TASK ITEM:
Please repeat the listing exactly, starting at its first line and stopping after the line that contains "Simulated with CP2K".

☆ ☆ ☆ ☆ ☆ ☆ ☆

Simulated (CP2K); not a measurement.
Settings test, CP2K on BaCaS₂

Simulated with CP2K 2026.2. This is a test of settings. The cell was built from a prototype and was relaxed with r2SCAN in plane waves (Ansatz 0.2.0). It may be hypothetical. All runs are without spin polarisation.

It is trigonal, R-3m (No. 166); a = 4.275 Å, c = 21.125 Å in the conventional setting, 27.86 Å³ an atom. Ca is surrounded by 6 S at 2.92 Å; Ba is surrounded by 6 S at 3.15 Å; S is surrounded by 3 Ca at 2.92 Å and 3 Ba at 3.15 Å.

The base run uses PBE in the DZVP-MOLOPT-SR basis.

☆ ☆ ☆ ☆ ☆ ☆ ☆

TASK OUTPUT:
Simulated (CP2K); not a measurement.
Settings test, CP2K on BaCaS₂

Simulated with CP2K 2026.2. This is a test of settings. The cell was built from a prototype and was relaxed with r2SCAN in plane waves (Ansatz 0.2.0). It may be hypothetical. All runs are without spin polarisation.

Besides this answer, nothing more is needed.